Top of DATASET EXTRACT

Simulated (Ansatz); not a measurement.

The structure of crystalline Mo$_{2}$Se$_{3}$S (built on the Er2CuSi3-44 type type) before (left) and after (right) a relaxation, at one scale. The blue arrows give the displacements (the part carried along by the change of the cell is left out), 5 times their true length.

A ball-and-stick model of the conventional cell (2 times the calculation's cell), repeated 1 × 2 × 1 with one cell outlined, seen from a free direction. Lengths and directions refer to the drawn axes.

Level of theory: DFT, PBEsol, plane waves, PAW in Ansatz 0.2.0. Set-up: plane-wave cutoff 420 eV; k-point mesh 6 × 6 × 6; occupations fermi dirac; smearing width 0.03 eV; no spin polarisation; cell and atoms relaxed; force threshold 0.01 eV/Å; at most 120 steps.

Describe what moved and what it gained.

Bottom of DATASET EXTRACT

Return only the lines from the beginning of the material up to and including the line with "The structure of", exactly as written.

Simulated (Ansatz); not a measurement.

The structure of crystalline Mo$_{2}$Se$_{3}$S (built on the Er2CuSi3-44 type type) before (left) and after (right) a relaxation, at one scale. The blue arrows give the displacements (the part carried along by the change of the cell is left out), 5 times their true length.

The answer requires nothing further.